**Brief**
Return verbatim every line from the first line of the data below to the line that contains "How far do the", inclusive, and no further.

|---|

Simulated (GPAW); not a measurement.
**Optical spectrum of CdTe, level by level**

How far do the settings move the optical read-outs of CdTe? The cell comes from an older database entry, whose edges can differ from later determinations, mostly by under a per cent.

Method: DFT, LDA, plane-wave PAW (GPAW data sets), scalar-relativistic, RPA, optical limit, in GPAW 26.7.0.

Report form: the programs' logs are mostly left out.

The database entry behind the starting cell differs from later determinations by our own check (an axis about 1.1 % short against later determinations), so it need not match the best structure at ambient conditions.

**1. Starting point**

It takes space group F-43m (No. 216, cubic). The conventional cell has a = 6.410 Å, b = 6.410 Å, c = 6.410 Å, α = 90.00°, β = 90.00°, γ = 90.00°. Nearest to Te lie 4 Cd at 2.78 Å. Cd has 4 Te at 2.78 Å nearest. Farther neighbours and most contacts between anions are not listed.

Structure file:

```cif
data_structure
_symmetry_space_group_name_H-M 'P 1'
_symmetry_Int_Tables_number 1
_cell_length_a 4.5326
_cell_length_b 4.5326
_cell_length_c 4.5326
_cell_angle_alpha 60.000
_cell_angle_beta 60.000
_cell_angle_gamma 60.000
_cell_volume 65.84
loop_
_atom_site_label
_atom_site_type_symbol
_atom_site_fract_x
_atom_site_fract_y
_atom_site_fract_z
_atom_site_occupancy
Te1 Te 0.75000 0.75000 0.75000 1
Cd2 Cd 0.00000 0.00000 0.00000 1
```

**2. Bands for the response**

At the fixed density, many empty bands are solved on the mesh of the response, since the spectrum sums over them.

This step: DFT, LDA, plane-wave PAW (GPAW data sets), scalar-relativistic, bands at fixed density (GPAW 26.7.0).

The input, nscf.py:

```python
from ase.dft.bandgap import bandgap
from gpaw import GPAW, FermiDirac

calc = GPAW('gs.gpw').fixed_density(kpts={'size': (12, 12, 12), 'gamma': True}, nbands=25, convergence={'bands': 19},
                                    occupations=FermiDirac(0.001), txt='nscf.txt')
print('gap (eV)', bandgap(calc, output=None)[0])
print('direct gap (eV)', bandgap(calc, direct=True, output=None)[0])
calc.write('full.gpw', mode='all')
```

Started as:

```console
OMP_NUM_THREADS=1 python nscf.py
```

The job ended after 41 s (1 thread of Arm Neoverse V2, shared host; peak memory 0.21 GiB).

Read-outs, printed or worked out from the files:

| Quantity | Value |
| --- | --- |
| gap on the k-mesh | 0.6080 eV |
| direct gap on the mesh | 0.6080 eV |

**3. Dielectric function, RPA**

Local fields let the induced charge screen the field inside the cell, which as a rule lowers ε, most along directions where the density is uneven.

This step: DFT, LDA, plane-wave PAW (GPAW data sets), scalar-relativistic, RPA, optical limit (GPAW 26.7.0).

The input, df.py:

|---|

**Written reply**
Simulated (GPAW); not a measurement.
**Optical spectrum of CdTe, level by level**

How far do the settings move the optical read-outs of CdTe? The cell comes from an older database entry, whose edges can differ from later determinations, mostly by under a per cent.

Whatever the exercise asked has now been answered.